<<<<

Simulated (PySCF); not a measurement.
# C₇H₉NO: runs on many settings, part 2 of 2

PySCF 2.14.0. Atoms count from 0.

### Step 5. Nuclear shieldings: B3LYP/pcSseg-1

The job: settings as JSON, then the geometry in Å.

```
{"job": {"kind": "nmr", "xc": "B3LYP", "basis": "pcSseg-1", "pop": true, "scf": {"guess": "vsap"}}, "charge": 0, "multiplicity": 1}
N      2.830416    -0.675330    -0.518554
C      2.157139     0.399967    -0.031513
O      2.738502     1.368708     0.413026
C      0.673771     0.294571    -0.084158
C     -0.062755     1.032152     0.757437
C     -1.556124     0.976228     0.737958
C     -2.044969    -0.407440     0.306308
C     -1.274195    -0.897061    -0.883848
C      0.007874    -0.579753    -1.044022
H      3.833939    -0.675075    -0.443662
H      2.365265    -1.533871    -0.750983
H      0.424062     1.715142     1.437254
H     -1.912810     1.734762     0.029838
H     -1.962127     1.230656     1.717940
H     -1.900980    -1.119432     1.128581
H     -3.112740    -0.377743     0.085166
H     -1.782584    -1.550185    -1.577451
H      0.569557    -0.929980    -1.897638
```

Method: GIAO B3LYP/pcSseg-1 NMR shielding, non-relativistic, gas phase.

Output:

>>>>

### REQUIRED ACTION
From the material above, copy exactly the lines between the line holding "The job: settings" and the line holding "Method: GIAO B3LYP/pcSseg-1", inclusive, and only those.

### RESPONSE AREA
The job: settings as JSON, then the geometry in Å.

```
{"job": {"kind": "nmr", "xc": "B3LYP", "basis": "pcSseg-1", "pop": true, "scf": {"guess": "vsap"}}, "charge": 0, "multiplicity": 1}
N      2.830416    -0.675330    -0.518554
C      2.157139     0.399967    -0.031513
O      2.738502     1.368708     0.413026
C      0.673771     0.294571    -0.084158
C     -0.062755     1.032152     0.757437
C     -1.556124     0.976228     0.737958
C     -2.044969    -0.407440     0.306308
C     -1.274195    -0.897061    -0.883848
C      0.007874    -0.579753    -1.044022
H      3.833939    -0.675075    -0.443662
H      2.365265    -1.533871    -0.750983
H      0.424062     1.715142     1.437254
H     -1.912810     1.734762     0.029838
H     -1.962127     1.230656     1.717940
H     -1.900980    -1.119432     1.128581
H     -3.112740    -0.377743     0.085166
H     -1.782584    -1.550185    -1.577451
H      0.569557    -0.929980    -1.897638
```

Method: GIAO B3LYP/pcSseg-1 NMR shielding, non-relativistic, gas phase.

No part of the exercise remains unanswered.